[Start of Attachment]

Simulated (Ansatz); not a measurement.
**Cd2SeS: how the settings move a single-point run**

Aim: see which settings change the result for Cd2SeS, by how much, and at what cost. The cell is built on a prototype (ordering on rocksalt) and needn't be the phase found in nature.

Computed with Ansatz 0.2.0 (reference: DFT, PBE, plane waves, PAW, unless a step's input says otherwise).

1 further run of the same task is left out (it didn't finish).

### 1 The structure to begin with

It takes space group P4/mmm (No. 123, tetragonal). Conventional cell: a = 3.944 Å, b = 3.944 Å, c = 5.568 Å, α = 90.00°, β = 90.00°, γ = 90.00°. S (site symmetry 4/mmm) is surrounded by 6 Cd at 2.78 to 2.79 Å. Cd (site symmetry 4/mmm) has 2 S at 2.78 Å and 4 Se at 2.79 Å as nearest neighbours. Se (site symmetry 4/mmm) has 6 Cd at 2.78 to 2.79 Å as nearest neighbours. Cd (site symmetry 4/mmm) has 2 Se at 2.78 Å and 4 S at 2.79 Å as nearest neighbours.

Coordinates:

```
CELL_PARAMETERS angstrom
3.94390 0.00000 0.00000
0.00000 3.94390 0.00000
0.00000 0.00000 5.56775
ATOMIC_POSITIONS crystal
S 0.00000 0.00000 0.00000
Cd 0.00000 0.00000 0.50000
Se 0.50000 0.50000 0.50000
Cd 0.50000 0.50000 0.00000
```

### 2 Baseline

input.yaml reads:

[End of Attachment]

> ACTION ITEM
Take exactly the lines from the one containing "Aim: see which" through the one containing "### 2 Baseline" in the data above, and output them with nothing added.

> EXERCISE RESPONSE
Aim: see which settings change the result for Cd2SeS, by how much, and at what cost. The cell is built on a prototype (ordering on rocksalt) and needn't be the phase found in nature.

Computed with Ansatz 0.2.0 (reference: DFT, PBE, plane waves, PAW, unless a step's input says otherwise).

1 further run of the same task is left out (it didn't finish).

### 1 The structure to begin with

It takes space group P4/mmm (No. 123, tetragonal). Conventional cell: a = 3.944 Å, b = 3.944 Å, c = 5.568 Å, α = 90.00°, β = 90.00°, γ = 90.00°. S (site symmetry 4/mmm) is surrounded by 6 Cd at 2.78 to 2.79 Å. Cd (site symmetry 4/mmm) has 2 S at 2.78 Å and 4 Se at 2.79 Å as nearest neighbours. Se (site symmetry 4/mmm) has 6 Cd at 2.78 to 2.79 Å as nearest neighbours. Cd (site symmetry 4/mmm) has 2 Se at 2.78 Å and 4 S at 2.79 Å as nearest neighbours.

Coordinates:

```
CELL_PARAMETERS angstrom
3.94390 0.00000 0.00000
0.00000 3.94390 0.00000
0.00000 0.00000 5.56775
ATOMIC_POSITIONS crystal
S 0.00000 0.00000 0.00000
Cd 0.00000 0.00000 0.50000
Se 0.50000 0.50000 0.50000
Cd 0.50000 0.50000 0.00000
```

### 2 Baseline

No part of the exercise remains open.